§ Assigned task
All of the data below must be repeated exactly.

§ Information given
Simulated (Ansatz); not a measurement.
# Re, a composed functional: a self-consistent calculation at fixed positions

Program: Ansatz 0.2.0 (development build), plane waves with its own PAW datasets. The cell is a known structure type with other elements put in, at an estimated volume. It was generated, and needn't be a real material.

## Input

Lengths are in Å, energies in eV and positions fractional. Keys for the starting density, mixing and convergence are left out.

§ Answer space
Simulated (Ansatz); not a measurement.
# Re, a composed functional: a self-consistent calculation at fixed positions

Program: Ansatz 0.2.0 (development build), plane waves with its own PAW datasets. The cell is a known structure type with other elements put in, at an estimated volume. It was generated, and needn't be a real material.

## Input

Lengths are in Å, energies in eV and positions fractional. Keys for the starting density, mixing and convergence are left out.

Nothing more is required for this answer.